(SOURCE DATA)
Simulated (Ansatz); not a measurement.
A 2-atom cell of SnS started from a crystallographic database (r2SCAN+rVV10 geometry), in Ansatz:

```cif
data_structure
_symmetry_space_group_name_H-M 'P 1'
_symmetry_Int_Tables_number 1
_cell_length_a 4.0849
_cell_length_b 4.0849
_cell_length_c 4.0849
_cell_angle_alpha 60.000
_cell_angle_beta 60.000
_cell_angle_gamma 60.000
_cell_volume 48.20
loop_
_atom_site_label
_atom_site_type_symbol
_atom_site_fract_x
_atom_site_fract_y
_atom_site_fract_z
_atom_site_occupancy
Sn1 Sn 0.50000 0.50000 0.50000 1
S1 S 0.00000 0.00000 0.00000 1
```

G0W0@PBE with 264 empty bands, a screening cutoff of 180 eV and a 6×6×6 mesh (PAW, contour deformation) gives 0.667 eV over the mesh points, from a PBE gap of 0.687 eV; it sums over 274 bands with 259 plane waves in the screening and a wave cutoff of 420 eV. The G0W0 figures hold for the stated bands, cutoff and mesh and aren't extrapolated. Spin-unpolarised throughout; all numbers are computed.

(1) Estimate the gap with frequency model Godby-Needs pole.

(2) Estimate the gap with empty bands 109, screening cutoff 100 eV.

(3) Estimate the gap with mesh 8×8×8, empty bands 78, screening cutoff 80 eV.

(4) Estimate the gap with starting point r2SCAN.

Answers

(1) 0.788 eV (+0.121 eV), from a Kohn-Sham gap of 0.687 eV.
(End SOURCE DATA)

» **ASSIGNMENT**: Go back to the start of the listing above. Reproduce each line exactly, ending with the line that contains "(2) Estimate the".

» **WORKED SOLUTION**:
Simulated (Ansatz); not a measurement.
A 2-atom cell of SnS started from a crystallographic database (r2SCAN+rVV10 geometry), in Ansatz:

```cif
data_structure
_symmetry_space_group_name_H-M 'P 1'
_symmetry_Int_Tables_number 1
_cell_length_a 4.0849
_cell_length_b 4.0849
_cell_length_c 4.0849
_cell_angle_alpha 60.000
_cell_angle_beta 60.000
_cell_angle_gamma 60.000
_cell_volume 48.20
loop_
_atom_site_label
_atom_site_type_symbol
_atom_site_fract_x
_atom_site_fract_y
_atom_site_fract_z
_atom_site_occupancy
Sn1 Sn 0.50000 0.50000 0.50000 1
S1 S 0.00000 0.00000 0.00000 1
```

G0W0@PBE with 264 empty bands, a screening cutoff of 180 eV and a 6×6×6 mesh (PAW, contour deformation) gives 0.667 eV over the mesh points, from a PBE gap of 0.687 eV; it sums over 274 bands with 259 plane waves in the screening and a wave cutoff of 420 eV. The G0W0 figures hold for the stated bands, cutoff and mesh and aren't extrapolated. Spin-unpolarised throughout; all numbers are computed.

(1) Estimate the gap with frequency model Godby-Needs pole.

(2) Estimate the gap with empty bands 109, screening cutoff 100 eV.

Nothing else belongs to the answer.